▶ **Requirement**: Print each line from the start of the records below up through the line where "It takes 7 iterations" is found, exactly as given.

------------------------------------------------------------
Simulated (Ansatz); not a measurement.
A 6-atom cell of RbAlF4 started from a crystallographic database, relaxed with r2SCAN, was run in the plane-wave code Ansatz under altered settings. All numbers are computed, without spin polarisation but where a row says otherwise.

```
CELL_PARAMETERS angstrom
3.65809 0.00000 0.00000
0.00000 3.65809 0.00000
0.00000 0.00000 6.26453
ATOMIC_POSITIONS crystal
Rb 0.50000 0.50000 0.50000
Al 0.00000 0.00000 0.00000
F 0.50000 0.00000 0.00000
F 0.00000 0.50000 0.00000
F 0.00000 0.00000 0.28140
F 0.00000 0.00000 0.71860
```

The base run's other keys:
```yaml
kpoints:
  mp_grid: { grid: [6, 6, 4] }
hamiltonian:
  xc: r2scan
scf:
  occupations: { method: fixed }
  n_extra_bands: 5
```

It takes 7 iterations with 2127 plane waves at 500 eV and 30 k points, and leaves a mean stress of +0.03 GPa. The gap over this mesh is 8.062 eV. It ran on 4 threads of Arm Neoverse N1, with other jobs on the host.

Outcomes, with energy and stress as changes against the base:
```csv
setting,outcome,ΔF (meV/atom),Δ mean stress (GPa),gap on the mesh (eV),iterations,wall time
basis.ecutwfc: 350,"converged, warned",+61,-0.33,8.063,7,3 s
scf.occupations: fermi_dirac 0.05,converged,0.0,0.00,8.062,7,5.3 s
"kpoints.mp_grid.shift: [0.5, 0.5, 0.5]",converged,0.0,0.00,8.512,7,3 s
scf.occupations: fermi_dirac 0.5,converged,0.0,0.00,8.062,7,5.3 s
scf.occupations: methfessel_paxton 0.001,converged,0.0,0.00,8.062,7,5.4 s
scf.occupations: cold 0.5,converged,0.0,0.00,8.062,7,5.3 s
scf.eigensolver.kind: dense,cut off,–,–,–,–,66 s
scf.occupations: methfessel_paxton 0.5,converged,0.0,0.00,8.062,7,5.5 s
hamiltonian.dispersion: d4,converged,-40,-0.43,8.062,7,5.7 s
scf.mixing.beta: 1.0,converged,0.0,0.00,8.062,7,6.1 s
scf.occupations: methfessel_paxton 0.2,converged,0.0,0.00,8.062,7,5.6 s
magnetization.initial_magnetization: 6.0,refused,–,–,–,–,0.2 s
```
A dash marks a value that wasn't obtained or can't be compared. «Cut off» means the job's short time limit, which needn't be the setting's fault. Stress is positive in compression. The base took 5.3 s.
------------------------------------------------------------

▶ **Answer section**:
Simulated (Ansatz); not a measurement.
A 6-atom cell of RbAlF4 started from a crystallographic database, relaxed with r2SCAN, was run in the plane-wave code Ansatz under altered settings. All numbers are computed, without spin polarisation but where a row says otherwise.

```
CELL_PARAMETERS angstrom
3.65809 0.00000 0.00000
0.00000 3.65809 0.00000
0.00000 0.00000 6.26453
ATOMIC_POSITIONS crystal
Rb 0.50000 0.50000 0.50000
Al 0.00000 0.00000 0.00000
F 0.50000 0.00000 0.00000
F 0.00000 0.50000 0.00000
F 0.00000 0.00000 0.28140
F 0.00000 0.00000 0.71860
```

The base run's other keys:
```yaml
kpoints:
  mp_grid: { grid: [6, 6, 4] }
hamiltonian:
  xc: r2scan
scf:
  occupations: { method: fixed }
  n_extra_bands: 5
```

It takes 7 iterations with 2127 plane waves at 500 eV and 30 k points, and leaves a mean stress of +0.03 GPa. The gap over this mesh is 8.062 eV. It ran on 4 threads of Arm Neoverse N1, with other jobs on the host.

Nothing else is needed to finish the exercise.